Here are some records. Repeat them all exactly.

START DATA SECTION

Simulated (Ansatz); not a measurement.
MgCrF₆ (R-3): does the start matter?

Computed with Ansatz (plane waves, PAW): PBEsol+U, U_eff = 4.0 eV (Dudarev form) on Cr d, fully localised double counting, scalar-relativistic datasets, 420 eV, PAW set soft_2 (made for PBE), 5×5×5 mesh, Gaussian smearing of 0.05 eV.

END DATA SECTION

* _EXERCISE ANSWER_
Simulated (Ansatz); not a measurement.
MgCrF₆ (R-3): does the start matter?

Computed with Ansatz (plane waves, PAW): PBEsol+U, U_eff = 4.0 eV (Dudarev form) on Cr d, fully localised double counting, scalar-relativistic datasets, 420 eV, PAW set soft_2 (made for PBE), 5×5×5 mesh, Gaussian smearing of 0.05 eV.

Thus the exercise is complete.